⁂

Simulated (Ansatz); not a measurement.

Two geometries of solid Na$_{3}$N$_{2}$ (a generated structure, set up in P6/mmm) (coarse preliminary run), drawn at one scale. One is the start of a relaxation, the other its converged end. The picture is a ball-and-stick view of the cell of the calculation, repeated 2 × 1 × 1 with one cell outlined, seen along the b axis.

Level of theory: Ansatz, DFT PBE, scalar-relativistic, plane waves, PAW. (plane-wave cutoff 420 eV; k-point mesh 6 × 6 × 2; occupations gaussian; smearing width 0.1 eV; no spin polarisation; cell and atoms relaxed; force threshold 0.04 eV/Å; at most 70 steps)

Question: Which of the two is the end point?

⁂

WORK REQUEST:
Working from the material above, restate word for word the lines between the line with "Two geometries of" and the line with "Level of theory: Ansatz, DFT", both included, and only those.

EXERCISE ANSWER:
Two geometries of solid Na$_{3}$N$_{2}$ (a generated structure, set up in P6/mmm) (coarse preliminary run), drawn at one scale. One is the start of a relaxation, the other its converged end. The picture is a ball-and-stick view of the cell of the calculation, repeated 2 × 1 × 1 with one cell outlined, seen along the b axis.

Level of theory: Ansatz, DFT PBE, scalar-relativistic, plane waves, PAW. (plane-wave cutoff 420 eV; k-point mesh 6 × 6 × 2; occupations gaussian; smearing width 0.1 eV; no spin polarisation; cell and atoms relaxed; force threshold 0.04 eV/Å; at most 70 steps)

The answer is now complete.